** Given records **
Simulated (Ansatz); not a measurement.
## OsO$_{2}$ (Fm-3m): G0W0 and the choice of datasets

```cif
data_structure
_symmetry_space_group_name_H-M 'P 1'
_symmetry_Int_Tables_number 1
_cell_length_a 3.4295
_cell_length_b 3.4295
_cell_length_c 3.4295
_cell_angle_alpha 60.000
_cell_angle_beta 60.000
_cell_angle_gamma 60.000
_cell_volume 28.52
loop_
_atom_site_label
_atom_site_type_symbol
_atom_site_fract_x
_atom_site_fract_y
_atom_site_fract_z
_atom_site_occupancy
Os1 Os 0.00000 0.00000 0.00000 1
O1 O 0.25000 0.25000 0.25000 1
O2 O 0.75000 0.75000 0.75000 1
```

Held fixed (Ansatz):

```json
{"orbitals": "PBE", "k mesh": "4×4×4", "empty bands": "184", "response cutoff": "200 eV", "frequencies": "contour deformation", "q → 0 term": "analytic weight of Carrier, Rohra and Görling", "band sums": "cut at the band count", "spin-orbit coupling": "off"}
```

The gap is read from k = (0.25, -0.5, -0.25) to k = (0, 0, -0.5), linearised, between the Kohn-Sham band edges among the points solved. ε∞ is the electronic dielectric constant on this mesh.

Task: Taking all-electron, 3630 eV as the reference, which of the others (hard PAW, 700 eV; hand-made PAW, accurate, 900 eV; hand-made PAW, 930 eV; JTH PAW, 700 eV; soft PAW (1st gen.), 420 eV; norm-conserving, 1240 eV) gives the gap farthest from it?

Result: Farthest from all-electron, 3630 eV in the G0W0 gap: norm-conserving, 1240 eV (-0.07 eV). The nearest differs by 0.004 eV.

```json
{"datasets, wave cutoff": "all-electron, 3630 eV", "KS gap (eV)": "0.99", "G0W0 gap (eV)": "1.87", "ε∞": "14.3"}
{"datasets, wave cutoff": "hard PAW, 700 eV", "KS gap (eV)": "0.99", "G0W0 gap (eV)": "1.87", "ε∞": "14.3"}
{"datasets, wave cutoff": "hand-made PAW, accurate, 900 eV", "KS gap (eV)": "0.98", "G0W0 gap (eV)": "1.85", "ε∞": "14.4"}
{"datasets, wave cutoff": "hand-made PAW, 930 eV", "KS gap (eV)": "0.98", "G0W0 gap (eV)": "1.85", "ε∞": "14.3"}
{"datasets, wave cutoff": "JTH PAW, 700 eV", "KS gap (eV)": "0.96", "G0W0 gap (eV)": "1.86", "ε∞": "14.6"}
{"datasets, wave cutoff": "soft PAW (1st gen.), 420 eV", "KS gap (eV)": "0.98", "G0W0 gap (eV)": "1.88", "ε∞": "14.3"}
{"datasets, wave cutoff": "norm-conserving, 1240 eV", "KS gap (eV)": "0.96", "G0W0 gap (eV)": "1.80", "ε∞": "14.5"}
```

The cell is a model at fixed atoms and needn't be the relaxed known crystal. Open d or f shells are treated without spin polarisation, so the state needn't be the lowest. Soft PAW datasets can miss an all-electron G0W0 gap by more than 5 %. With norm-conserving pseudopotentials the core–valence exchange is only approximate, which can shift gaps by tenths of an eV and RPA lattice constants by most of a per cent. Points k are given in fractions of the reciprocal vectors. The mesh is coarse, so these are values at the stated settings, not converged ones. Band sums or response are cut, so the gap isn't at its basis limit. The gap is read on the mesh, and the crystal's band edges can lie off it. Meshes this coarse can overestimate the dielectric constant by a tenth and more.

** Work order **
Take the lines above from the one containing "The gap is read from" to the one containing "Task: Taking all-electron, 3630" and retype them exactly, both ends included, with nothing added.

** Answer area **
The gap is read from k = (0.25, -0.5, -0.25) to k = (0, 0, -0.5), linearised, between the Kohn-Sham band edges among the points solved. ε∞ is the electronic dielectric constant on this mesh.

Task: Taking all-electron, 3630 eV as the reference, which of the others (hard PAW, 700 eV; hand-made PAW, accurate, 900 eV; hand-made PAW, 930 eV; JTH PAW, 700 eV; soft PAW (1st gen.), 420 eV; norm-conserving, 1240 eV) gives the gap farthest from it?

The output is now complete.